EXTRACTED ENTRIES:
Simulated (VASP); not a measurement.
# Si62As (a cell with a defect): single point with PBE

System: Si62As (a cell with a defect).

ASSIGNED TASK:
Your task is to extract all of the records exactly.

EXPECTED ANSWER:
Simulated (VASP); not a measurement.
# Si62As (a cell with a defect): single point with PBE

System: Si62As (a cell with a defect).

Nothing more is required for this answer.